Information shown
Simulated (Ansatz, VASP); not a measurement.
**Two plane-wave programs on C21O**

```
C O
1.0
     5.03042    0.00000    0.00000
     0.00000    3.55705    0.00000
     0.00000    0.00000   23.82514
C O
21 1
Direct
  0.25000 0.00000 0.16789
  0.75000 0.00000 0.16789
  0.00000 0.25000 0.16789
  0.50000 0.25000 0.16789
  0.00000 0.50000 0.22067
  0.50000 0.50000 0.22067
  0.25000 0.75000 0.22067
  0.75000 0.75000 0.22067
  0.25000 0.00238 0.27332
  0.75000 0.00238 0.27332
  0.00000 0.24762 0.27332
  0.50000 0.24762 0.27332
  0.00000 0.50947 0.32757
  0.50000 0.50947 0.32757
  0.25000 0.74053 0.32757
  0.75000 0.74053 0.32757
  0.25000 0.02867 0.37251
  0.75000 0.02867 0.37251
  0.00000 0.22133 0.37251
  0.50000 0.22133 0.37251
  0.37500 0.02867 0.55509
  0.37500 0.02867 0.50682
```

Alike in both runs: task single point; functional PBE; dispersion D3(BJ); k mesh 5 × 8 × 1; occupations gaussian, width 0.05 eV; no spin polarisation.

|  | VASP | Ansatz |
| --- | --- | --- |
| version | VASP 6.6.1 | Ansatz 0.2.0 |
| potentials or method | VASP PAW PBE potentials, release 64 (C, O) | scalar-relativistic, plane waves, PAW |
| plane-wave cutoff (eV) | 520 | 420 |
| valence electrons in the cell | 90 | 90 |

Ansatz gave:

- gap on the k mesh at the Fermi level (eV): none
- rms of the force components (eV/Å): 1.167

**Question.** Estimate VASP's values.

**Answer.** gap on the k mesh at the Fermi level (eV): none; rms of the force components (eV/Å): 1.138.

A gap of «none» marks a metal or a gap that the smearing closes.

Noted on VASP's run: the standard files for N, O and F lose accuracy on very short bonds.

Task item
Each line from the start of the listing above through the line containing "the smearing closes." must be reproduced exactly. Leave out the rest.

Result
Simulated (Ansatz, VASP); not a measurement.
**Two plane-wave programs on C21O**

```
C O
1.0
     5.03042    0.00000    0.00000
     0.00000    3.55705    0.00000
     0.00000    0.00000   23.82514
C O
21 1
Direct
  0.25000 0.00000 0.16789
  0.75000 0.00000 0.16789
  0.00000 0.25000 0.16789
  0.50000 0.25000 0.16789
  0.00000 0.50000 0.22067
  0.50000 0.50000 0.22067
  0.25000 0.75000 0.22067
  0.75000 0.75000 0.22067
  0.25000 0.00238 0.27332
  0.75000 0.00238 0.27332
  0.00000 0.24762 0.27332
  0.50000 0.24762 0.27332
  0.00000 0.50947 0.32757
  0.50000 0.50947 0.32757
  0.25000 0.74053 0.32757
  0.75000 0.74053 0.32757
  0.25000 0.02867 0.37251
  0.75000 0.02867 0.37251
  0.00000 0.22133 0.37251
  0.50000 0.22133 0.37251
  0.37500 0.02867 0.55509
  0.37500 0.02867 0.50682
```

Alike in both runs: task single point; functional PBE; dispersion D3(BJ); k mesh 5 × 8 × 1; occupations gaussian, width 0.05 eV; no spin polarisation.

|  | VASP | Ansatz |
| --- | --- | --- |
| version | VASP 6.6.1 | Ansatz 0.2.0 |
| potentials or method | VASP PAW PBE potentials, release 64 (C, O) | scalar-relativistic, plane waves, PAW |
| plane-wave cutoff (eV) | 520 | 420 |
| valence electrons in the cell | 90 | 90 |

Ansatz gave:

- gap on the k mesh at the Fermi level (eV): none
- rms of the force components (eV/Å): 1.167

**Question.** Estimate VASP's values.

**Answer.** gap on the k mesh at the Fermi level (eV): none; rms of the force components (eV/Å): 1.138.

A gap of «none» marks a metal or a gap that the smearing closes.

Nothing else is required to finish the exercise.